- ENTRIES SHOWN:
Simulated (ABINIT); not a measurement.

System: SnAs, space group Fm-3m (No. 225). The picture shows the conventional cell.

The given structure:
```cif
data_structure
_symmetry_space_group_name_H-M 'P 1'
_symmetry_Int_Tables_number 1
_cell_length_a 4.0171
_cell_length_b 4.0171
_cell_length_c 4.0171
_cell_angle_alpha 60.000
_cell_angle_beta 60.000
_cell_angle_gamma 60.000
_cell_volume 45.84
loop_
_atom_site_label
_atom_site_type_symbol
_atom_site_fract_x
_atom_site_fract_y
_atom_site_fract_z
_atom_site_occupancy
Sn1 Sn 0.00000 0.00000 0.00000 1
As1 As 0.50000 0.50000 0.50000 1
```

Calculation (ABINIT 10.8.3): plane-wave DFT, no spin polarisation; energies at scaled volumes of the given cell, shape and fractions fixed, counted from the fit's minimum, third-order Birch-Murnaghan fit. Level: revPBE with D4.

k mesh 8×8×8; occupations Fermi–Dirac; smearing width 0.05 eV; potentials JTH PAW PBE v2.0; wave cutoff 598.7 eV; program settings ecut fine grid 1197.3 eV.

- ACTIVITY:
What is needed is every line from the start of the entries through the line containing "Calculation (ABINIT 10.8.3): plane-wave", returned word for word and nothing else.

- ANSWER AREA:
Simulated (ABINIT); not a measurement.

System: SnAs, space group Fm-3m (No. 225). The picture shows the conventional cell.

The given structure:
```cif
data_structure
_symmetry_space_group_name_H-M 'P 1'
_symmetry_Int_Tables_number 1
_cell_length_a 4.0171
_cell_length_b 4.0171
_cell_length_c 4.0171
_cell_angle_alpha 60.000
_cell_angle_beta 60.000
_cell_angle_gamma 60.000
_cell_volume 45.84
loop_
_atom_site_label
_atom_site_type_symbol
_atom_site_fract_x
_atom_site_fract_y
_atom_site_fract_z
_atom_site_occupancy
Sn1 Sn 0.00000 0.00000 0.00000 1
As1 As 0.50000 0.50000 0.50000 1
```

Calculation (ABINIT 10.8.3): plane-wave DFT, no spin polarisation; energies at scaled volumes of the given cell, shape and fractions fixed, counted from the fit's minimum, third-order Birch-Murnaghan fit. Level: revPBE with D4.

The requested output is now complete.